Send back every record word for word, with nothing missing.

_____

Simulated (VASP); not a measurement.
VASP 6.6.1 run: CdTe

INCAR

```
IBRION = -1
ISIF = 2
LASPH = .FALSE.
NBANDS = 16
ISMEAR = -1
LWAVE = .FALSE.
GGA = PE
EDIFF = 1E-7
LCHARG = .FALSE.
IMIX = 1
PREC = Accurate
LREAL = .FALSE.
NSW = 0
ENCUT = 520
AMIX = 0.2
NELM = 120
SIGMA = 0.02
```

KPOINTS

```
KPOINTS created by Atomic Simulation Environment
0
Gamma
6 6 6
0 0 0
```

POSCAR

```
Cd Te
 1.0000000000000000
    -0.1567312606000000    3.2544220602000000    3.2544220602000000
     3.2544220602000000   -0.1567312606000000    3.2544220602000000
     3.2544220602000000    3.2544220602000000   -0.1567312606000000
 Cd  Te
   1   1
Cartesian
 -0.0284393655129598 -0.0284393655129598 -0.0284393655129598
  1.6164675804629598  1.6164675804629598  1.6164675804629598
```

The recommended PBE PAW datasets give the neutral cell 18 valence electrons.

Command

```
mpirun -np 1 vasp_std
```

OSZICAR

_____

● Answer area:
Simulated (VASP); not a measurement.
VASP 6.6.1 run: CdTe

INCAR

```
IBRION = -1
ISIF = 2
LASPH = .FALSE.
NBANDS = 16
ISMEAR = -1
LWAVE = .FALSE.
GGA = PE
EDIFF = 1E-7
LCHARG = .FALSE.
IMIX = 1
PREC = Accurate
LREAL = .FALSE.
NSW = 0
ENCUT = 520
AMIX = 0.2
NELM = 120
SIGMA = 0.02
```

KPOINTS

```
KPOINTS created by Atomic Simulation Environment
0
Gamma
6 6 6
0 0 0
```

POSCAR

```
Cd Te
 1.0000000000000000
    -0.1567312606000000    3.2544220602000000    3.2544220602000000
     3.2544220602000000   -0.1567312606000000    3.2544220602000000
     3.2544220602000000    3.2544220602000000   -0.1567312606000000
 Cd  Te
   1   1
Cartesian
 -0.0284393655129598 -0.0284393655129598 -0.0284393655129598
  1.6164675804629598  1.6164675804629598  1.6164675804629598
```

The recommended PBE PAW datasets give the neutral cell 18 valence electrons.

Command

```
mpirun -np 1 vasp_std
```

OSZICAR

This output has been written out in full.